*** Opening of INFORMATION GIVEN ***
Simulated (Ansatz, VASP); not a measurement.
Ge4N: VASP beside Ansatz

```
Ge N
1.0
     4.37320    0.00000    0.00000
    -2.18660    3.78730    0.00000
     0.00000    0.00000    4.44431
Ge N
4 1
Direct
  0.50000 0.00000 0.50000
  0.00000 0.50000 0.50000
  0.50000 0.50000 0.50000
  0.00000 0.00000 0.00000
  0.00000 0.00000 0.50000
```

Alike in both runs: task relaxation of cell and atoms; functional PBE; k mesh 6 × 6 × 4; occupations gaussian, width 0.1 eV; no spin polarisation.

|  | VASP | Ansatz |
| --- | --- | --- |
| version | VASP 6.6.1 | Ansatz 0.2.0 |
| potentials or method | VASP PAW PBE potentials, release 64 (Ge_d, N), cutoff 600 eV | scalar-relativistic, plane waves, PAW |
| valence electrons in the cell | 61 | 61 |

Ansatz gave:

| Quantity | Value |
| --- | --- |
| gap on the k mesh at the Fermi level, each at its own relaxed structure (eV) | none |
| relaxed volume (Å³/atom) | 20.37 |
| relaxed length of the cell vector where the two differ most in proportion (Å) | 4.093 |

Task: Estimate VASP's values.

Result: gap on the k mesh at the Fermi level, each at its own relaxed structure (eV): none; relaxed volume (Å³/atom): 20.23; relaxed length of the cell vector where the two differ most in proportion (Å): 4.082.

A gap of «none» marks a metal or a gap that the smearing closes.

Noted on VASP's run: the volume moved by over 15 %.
*** Close of INFORMATION GIVEN ***

WORK TASK:
In the listing above, please copy exactly the lines from the first through the one that contains "Ansatz 0.2.0 |", and no others.

EXERCISE SOLUTION:
Simulated (Ansatz, VASP); not a measurement.
Ge4N: VASP beside Ansatz

```
Ge N
1.0
     4.37320    0.00000    0.00000
    -2.18660    3.78730    0.00000
     0.00000    0.00000    4.44431
Ge N
4 1
Direct
  0.50000 0.00000 0.50000
  0.00000 0.50000 0.50000
  0.50000 0.50000 0.50000
  0.00000 0.00000 0.00000
  0.00000 0.00000 0.50000
```

Alike in both runs: task relaxation of cell and atoms; functional PBE; k mesh 6 × 6 × 4; occupations gaussian, width 0.1 eV; no spin polarisation.

|  | VASP | Ansatz |
| --- | --- | --- |
| version | VASP 6.6.1 | Ansatz 0.2.0 |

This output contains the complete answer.